# RECORD EXCERPTS
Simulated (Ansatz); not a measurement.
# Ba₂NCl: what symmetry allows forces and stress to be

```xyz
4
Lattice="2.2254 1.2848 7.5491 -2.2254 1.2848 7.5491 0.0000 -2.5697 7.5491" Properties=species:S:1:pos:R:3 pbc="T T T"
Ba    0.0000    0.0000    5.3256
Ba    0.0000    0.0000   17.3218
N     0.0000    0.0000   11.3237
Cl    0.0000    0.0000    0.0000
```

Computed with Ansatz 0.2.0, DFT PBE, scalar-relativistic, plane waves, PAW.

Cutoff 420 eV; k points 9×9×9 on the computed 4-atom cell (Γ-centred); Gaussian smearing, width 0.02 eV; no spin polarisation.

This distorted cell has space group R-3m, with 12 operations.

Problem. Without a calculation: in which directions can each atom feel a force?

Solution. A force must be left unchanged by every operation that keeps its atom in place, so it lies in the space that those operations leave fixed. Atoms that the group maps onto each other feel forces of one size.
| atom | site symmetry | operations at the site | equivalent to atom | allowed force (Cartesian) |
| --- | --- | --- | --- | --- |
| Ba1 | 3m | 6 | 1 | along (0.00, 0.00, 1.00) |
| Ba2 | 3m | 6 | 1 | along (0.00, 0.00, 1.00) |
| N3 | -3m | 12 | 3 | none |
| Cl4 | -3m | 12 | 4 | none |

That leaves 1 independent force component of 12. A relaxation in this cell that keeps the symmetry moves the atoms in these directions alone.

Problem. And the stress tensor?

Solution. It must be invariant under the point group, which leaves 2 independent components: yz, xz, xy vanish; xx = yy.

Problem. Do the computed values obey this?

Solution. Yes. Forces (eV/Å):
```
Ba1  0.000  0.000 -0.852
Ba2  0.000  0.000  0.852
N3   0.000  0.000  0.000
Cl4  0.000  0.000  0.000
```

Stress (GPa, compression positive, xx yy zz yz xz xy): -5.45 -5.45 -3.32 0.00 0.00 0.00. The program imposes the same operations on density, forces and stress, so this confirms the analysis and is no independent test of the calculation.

# EXERCISE
Give back exactly the lines of the listing above, starting with its first line and ending with the line that holds "Computed with Ansatz".

# EXPECTED ANSWER
Simulated (Ansatz); not a measurement.
# Ba₂NCl: what symmetry allows forces and stress to be

```xyz
4
Lattice="2.2254 1.2848 7.5491 -2.2254 1.2848 7.5491 0.0000 -2.5697 7.5491" Properties=species:S:1:pos:R:3 pbc="T T T"
Ba    0.0000    0.0000    5.3256
Ba    0.0000    0.0000   17.3218
N     0.0000    0.0000   11.3237
Cl    0.0000    0.0000    0.0000
```

Computed with Ansatz 0.2.0, DFT PBE, scalar-relativistic, plane waves, PAW.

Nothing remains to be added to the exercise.